• **DATASET ENTRIES**
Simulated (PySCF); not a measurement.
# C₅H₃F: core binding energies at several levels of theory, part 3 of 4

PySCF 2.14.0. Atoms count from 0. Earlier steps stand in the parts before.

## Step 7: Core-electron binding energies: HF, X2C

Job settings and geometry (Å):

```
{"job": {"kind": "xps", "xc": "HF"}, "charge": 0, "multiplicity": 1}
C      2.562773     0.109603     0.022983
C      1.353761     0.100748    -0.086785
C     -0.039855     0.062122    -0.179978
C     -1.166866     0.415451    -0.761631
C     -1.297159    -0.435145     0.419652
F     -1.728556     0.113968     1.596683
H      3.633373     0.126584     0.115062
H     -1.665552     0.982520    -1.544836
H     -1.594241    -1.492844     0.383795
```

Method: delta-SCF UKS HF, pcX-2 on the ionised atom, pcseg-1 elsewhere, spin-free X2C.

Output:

• **ASSIGNMENT**
Your output should consist solely of the lines from the beginning of the entries through the line containing "Method: delta-SCF UKS", reproduced exactly.

• **EXERCISE OUTPUT**
Simulated (PySCF); not a measurement.
# C₅H₃F: core binding energies at several levels of theory, part 3 of 4

PySCF 2.14.0. Atoms count from 0. Earlier steps stand in the parts before.

## Step 7: Core-electron binding energies: HF, X2C

Job settings and geometry (Å):

```
{"job": {"kind": "xps", "xc": "HF"}, "charge": 0, "multiplicity": 1}
C      2.562773     0.109603     0.022983
C      1.353761     0.100748    -0.086785
C     -0.039855     0.062122    -0.179978
C     -1.166866     0.415451    -0.761631
C     -1.297159    -0.435145     0.419652
F     -1.728556     0.113968     1.596683
H      3.633373     0.126584     0.115062
H     -1.665552     0.982520    -1.544836
H     -1.594241    -1.492844     0.383795
```

Method: delta-SCF UKS HF, pcX-2 on the ionised atom, pcseg-1 elsewhere, spin-free X2C.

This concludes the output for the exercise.